WORK ORDER
Please set down all of the data below verbatim.

BEGIN

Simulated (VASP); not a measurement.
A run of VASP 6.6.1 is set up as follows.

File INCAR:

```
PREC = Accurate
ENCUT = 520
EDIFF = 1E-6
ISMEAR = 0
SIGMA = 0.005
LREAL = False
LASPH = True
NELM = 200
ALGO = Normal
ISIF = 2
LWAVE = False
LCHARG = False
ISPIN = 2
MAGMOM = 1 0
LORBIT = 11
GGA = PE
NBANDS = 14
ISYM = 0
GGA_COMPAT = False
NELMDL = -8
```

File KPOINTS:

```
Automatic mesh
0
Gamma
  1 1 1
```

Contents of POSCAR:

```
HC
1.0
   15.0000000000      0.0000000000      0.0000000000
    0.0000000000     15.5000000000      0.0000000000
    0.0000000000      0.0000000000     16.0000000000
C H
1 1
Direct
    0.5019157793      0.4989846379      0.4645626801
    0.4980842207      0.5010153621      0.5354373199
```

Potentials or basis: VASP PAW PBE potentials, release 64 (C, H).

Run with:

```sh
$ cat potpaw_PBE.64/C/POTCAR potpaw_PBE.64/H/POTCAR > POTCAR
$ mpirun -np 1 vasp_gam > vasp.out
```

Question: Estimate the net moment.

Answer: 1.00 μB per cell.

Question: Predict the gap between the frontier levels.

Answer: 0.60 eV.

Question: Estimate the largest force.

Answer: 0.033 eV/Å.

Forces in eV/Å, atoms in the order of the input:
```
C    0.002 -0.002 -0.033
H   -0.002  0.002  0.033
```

END

ANSWER BOX
Simulated (VASP); not a measurement.
A run of VASP 6.6.1 is set up as follows.

File INCAR:

```
PREC = Accurate
ENCUT = 520
EDIFF = 1E-6
ISMEAR = 0
SIGMA = 0.005
LREAL = False
LASPH = True
NELM = 200
ALGO = Normal
ISIF = 2
LWAVE = False
LCHARG = False
ISPIN = 2
MAGMOM = 1 0
LORBIT = 11
GGA = PE
NBANDS = 14
ISYM = 0
GGA_COMPAT = False
NELMDL = -8
```

File KPOINTS:

```
Automatic mesh
0
Gamma
  1 1 1
```

Contents of POSCAR:

```
HC
1.0
   15.0000000000      0.0000000000      0.0000000000
    0.0000000000     15.5000000000      0.0000000000
    0.0000000000      0.0000000000     16.0000000000
C H
1 1
Direct
    0.5019157793      0.4989846379      0.4645626801
    0.4980842207      0.5010153621      0.5354373199
```

Potentials or basis: VASP PAW PBE potentials, release 64 (C, H).

Run with:

```sh
$ cat potpaw_PBE.64/C/POTCAR potpaw_PBE.64/H/POTCAR > POTCAR
$ mpirun -np 1 vasp_gam > vasp.out
```

Question: Estimate the net moment.

Answer: 1.00 μB per cell.

Question: Predict the gap between the frontier levels.

Answer: 0.60 eV.

Question: Estimate the largest force.

Answer: 0.033 eV/Å.

Forces in eV/Å, atoms in the order of the input:
```
C    0.002 -0.002 -0.033
H   -0.002  0.002  0.033
```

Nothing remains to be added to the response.